▶ **Data supplied**

━━━━━━━━━━━━━━━━

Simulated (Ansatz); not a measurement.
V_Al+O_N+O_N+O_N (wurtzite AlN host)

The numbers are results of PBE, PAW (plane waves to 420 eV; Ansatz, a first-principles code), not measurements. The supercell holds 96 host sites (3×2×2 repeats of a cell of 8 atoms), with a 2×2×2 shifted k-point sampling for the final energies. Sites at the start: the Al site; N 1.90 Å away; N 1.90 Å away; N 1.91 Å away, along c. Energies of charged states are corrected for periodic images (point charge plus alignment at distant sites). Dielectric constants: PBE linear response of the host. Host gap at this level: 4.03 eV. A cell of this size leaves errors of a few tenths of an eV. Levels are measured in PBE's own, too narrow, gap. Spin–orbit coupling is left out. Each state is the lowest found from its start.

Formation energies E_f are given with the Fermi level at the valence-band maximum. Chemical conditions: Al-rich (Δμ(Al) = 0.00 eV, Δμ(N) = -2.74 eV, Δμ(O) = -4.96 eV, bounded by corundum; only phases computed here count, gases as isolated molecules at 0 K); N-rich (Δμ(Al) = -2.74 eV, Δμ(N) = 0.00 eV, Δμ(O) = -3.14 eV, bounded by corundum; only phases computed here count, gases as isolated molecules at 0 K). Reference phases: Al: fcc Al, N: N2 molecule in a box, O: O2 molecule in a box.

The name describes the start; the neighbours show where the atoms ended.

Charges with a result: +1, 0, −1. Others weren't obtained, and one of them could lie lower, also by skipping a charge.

━━━━━━━━━━━━━━━━

▶ **Work instruction**
Start at the first line of the material and transcribe each line exactly, stopping once the line containing "The name describes" has been written.

▶ **Exercise answer**
Simulated (Ansatz); not a measurement.
V_Al+O_N+O_N+O_N (wurtzite AlN host)

The numbers are results of PBE, PAW (plane waves to 420 eV; Ansatz, a first-principles code), not measurements. The supercell holds 96 host sites (3×2×2 repeats of a cell of 8 atoms), with a 2×2×2 shifted k-point sampling for the final energies. Sites at the start: the Al site; N 1.90 Å away; N 1.90 Å away; N 1.91 Å away, along c. Energies of charged states are corrected for periodic images (point charge plus alignment at distant sites). Dielectric constants: PBE linear response of the host. Host gap at this level: 4.03 eV. A cell of this size leaves errors of a few tenths of an eV. Levels are measured in PBE's own, too narrow, gap. Spin–orbit coupling is left out. Each state is the lowest found from its start.

Formation energies E_f are given with the Fermi level at the valence-band maximum. Chemical conditions: Al-rich (Δμ(Al) = 0.00 eV, Δμ(N) = -2.74 eV, Δμ(O) = -4.96 eV, bounded by corundum; only phases computed here count, gases as isolated molecules at 0 K); N-rich (Δμ(Al) = -2.74 eV, Δμ(N) = 0.00 eV, Δμ(O) = -3.14 eV, bounded by corundum; only phases computed here count, gases as isolated molecules at 0 K). Reference phases: Al: fcc Al, N: N2 molecule in a box, O: O2 molecule in a box.

The name describes the start; the neighbours show where the atoms ended.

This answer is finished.